⁂
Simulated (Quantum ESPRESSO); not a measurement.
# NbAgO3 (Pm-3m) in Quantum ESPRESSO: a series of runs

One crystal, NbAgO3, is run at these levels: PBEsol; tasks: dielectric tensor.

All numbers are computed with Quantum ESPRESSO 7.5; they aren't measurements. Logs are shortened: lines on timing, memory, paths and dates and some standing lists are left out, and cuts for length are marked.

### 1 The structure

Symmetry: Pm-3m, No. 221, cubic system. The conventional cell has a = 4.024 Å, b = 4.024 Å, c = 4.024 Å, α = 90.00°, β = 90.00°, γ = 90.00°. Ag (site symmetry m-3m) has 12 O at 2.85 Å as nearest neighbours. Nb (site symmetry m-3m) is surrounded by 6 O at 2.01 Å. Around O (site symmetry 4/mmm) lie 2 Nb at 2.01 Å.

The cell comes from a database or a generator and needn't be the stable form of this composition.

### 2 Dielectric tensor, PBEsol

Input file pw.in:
⁂

→ **ACTION ITEM**
Reproduce the data exactly. All of it is needed.

→ **YOUR SOLUTION**
Simulated (Quantum ESPRESSO); not a measurement.
# NbAgO3 (Pm-3m) in Quantum ESPRESSO: a series of runs

One crystal, NbAgO3, is run at these levels: PBEsol; tasks: dielectric tensor.

All numbers are computed with Quantum ESPRESSO 7.5; they aren't measurements. Logs are shortened: lines on timing, memory, paths and dates and some standing lists are left out, and cuts for length are marked.

### 1 The structure

Symmetry: Pm-3m, No. 221, cubic system. The conventional cell has a = 4.024 Å, b = 4.024 Å, c = 4.024 Å, α = 90.00°, β = 90.00°, γ = 90.00°. Ag (site symmetry m-3m) has 12 O at 2.85 Å as nearest neighbours. Nb (site symmetry m-3m) is surrounded by 6 O at 2.01 Å. Around O (site symmetry 4/mmm) lie 2 Nb at 2.01 Å.

The cell comes from a database or a generator and needn't be the stable form of this composition.

### 2 Dielectric tensor, PBEsol

Input file pw.in:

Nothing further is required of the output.